=== Exercise ===
Print the lines below exactly as written, with none missing.

── Given records ──

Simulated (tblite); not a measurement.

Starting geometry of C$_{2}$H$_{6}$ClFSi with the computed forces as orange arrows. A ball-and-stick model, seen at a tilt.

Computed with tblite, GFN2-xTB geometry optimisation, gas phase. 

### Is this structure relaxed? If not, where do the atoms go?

───

=== Answer section ===
Simulated (tblite); not a measurement.

Starting geometry of C$_{2}$H$_{6}$ClFSi with the computed forces as orange arrows. A ball-and-stick model, seen at a tilt.

Computed with tblite, GFN2-xTB geometry optimisation, gas phase. 

### Is this structure relaxed? If not, where do the atoms go?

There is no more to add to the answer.